Data under study:
• • • •
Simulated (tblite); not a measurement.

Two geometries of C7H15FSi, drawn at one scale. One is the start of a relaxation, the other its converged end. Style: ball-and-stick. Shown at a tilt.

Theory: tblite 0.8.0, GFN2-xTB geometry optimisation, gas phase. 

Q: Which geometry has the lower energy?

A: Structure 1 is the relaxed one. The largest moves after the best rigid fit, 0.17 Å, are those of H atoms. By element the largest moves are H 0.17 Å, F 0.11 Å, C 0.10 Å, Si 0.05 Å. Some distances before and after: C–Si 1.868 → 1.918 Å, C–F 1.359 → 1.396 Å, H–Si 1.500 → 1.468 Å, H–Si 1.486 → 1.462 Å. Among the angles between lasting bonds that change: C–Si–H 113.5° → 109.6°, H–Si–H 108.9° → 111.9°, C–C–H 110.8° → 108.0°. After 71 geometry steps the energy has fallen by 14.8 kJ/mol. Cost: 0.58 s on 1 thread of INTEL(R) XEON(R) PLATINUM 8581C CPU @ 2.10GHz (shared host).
• • • •

Assignment: Print exactly, and only, the lines beginning at the top of the listing and ending at the line with "Q: Which geometry has the lower energy?".

Task result:
Simulated (tblite); not a measurement.

Two geometries of C7H15FSi, drawn at one scale. One is the start of a relaxation, the other its converged end. Style: ball-and-stick. Shown at a tilt.

Theory: tblite 0.8.0, GFN2-xTB geometry optimisation, gas phase. 

Q: Which geometry has the lower energy?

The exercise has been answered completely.